→ **Records shown**:
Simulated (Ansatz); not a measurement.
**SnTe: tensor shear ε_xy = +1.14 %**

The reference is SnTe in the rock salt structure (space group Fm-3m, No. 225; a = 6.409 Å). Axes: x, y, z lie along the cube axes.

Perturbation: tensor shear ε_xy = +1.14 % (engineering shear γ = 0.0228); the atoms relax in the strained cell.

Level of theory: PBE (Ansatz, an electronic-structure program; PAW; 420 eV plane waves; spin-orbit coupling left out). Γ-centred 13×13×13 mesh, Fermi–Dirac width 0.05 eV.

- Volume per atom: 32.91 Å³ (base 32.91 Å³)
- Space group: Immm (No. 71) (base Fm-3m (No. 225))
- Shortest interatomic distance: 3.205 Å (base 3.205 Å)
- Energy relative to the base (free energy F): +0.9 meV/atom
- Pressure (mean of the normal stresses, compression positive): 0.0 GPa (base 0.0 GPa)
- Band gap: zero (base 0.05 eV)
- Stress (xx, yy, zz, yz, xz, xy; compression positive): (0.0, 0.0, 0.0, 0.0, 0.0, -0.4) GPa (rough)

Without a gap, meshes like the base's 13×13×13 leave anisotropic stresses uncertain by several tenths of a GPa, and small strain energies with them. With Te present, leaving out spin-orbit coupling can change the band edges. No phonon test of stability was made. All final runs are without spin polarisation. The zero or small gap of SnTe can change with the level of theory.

→ **Brief**:
Starting at the top of the data above, repeat every line exactly until the line containing "The reference is" has been given, then stop.

→ **Problem solution**:
Simulated (Ansatz); not a measurement.
**SnTe: tensor shear ε_xy = +1.14 %**

The reference is SnTe in the rock salt structure (space group Fm-3m, No. 225; a = 6.409 Å). Axes: x, y, z lie along the cube axes.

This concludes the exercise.